----- Given entries
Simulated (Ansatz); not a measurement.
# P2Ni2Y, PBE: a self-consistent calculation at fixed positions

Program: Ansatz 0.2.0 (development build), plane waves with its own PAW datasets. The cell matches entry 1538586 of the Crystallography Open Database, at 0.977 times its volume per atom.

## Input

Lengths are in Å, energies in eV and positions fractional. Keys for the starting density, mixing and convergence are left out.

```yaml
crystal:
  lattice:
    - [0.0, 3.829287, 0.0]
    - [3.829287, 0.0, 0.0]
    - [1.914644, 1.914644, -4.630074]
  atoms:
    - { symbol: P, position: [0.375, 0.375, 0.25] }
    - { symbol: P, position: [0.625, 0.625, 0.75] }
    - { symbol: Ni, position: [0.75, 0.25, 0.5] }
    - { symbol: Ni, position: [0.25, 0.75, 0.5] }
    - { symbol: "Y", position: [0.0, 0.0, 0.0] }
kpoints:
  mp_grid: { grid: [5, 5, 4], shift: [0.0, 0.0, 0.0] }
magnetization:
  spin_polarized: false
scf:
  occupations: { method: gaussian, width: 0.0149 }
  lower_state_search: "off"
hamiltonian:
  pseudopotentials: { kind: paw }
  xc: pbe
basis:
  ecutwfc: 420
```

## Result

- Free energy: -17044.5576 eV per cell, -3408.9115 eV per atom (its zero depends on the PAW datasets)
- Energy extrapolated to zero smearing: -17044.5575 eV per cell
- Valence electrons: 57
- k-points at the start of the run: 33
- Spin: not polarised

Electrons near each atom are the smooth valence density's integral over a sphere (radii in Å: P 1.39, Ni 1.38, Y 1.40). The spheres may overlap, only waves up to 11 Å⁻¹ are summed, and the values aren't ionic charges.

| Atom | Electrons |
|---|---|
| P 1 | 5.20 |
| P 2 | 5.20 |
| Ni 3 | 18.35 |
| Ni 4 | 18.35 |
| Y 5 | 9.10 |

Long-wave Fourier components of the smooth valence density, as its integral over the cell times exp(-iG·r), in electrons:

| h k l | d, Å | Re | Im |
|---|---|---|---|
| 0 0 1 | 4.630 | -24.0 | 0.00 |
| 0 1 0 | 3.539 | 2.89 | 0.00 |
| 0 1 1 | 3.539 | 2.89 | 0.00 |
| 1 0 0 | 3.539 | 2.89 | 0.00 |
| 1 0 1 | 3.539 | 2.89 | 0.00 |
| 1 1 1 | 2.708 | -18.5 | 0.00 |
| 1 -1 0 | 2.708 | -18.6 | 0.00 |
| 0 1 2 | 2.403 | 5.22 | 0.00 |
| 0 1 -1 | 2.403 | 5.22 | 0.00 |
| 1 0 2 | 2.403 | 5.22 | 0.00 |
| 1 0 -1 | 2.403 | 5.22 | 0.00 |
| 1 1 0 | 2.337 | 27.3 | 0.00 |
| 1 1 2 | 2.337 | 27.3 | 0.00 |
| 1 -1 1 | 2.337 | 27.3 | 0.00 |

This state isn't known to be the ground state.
----------

Required action: When you reach the line that contains "- Spin: not polarised", stop; output it and every line before it from the start of the data, exactly as written.

Exercise answer:
Simulated (Ansatz); not a measurement.
# P2Ni2Y, PBE: a self-consistent calculation at fixed positions

Program: Ansatz 0.2.0 (development build), plane waves with its own PAW datasets. The cell matches entry 1538586 of the Crystallography Open Database, at 0.977 times its volume per atom.

## Input

Lengths are in Å, energies in eV and positions fractional. Keys for the starting density, mixing and convergence are left out.

```yaml
crystal:
  lattice:
    - [0.0, 3.829287, 0.0]
    - [3.829287, 0.0, 0.0]
    - [1.914644, 1.914644, -4.630074]
  atoms:
    - { symbol: P, position: [0.375, 0.375, 0.25] }
    - { symbol: P, position: [0.625, 0.625, 0.75] }
    - { symbol: Ni, position: [0.75, 0.25, 0.5] }
    - { symbol: Ni, position: [0.25, 0.75, 0.5] }
    - { symbol: "Y", position: [0.0, 0.0, 0.0] }
kpoints:
  mp_grid: { grid: [5, 5, 4], shift: [0.0, 0.0, 0.0] }
magnetization:
  spin_polarized: false
scf:
  occupations: { method: gaussian, width: 0.0149 }
  lower_state_search: "off"
hamiltonian:
  pseudopotentials: { kind: paw }
  xc: pbe
basis:
  ecutwfc: 420
```

## Result

- Free energy: -17044.5576 eV per cell, -3408.9115 eV per atom (its zero depends on the PAW datasets)
- Energy extrapolated to zero smearing: -17044.5575 eV per cell
- Valence electrons: 57
- k-points at the start of the run: 33
- Spin: not polarised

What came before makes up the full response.